##### Data to examine #####

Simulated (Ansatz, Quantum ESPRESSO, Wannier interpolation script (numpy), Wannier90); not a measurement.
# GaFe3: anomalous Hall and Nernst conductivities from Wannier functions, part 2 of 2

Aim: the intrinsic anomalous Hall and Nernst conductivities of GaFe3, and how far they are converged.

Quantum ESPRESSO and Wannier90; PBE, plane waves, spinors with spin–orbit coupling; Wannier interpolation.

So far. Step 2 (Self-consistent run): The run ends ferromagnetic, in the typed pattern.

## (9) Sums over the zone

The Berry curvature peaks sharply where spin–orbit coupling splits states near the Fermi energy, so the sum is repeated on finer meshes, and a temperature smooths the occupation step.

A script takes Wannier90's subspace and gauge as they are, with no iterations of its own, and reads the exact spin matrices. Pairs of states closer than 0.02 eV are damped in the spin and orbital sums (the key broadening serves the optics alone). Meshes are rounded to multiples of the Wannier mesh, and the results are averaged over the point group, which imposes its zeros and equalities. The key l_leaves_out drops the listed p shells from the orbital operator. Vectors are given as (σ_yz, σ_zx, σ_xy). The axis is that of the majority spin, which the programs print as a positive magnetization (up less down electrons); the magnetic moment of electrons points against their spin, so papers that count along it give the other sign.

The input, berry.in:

#####

* _Activity_: Print every record exactly as written.

* _Task result_:
Simulated (Ansatz, Quantum ESPRESSO, Wannier interpolation script (numpy), Wannier90); not a measurement.
# GaFe3: anomalous Hall and Nernst conductivities from Wannier functions, part 2 of 2

Aim: the intrinsic anomalous Hall and Nernst conductivities of GaFe3, and how far they are converged.

Quantum ESPRESSO and Wannier90; PBE, plane waves, spinors with spin–orbit coupling; Wannier interpolation.

So far. Step 2 (Self-consistent run): The run ends ferromagnetic, in the typed pattern.

## (9) Sums over the zone

The Berry curvature peaks sharply where spin–orbit coupling splits states near the Fermi energy, so the sum is repeated on finer meshes, and a temperature smooths the occupation step.

A script takes Wannier90's subspace and gauge as they are, with no iterations of its own, and reads the exact spin matrices. Pairs of states closer than 0.02 eV are damped in the spin and orbital sums (the key broadening serves the optics alone). Meshes are rounded to multiples of the Wannier mesh, and the results are averaged over the point group, which imposes its zeros and equalities. The key l_leaves_out drops the listed p shells from the orbital operator. Vectors are given as (σ_yz, σ_zx, σ_xy). The axis is that of the majority spin, which the programs print as a positive magnetization (up less down electrons); the magnetic moment of electrons points against their spin, so papers that count along it give the other sign.

The input, berry.in:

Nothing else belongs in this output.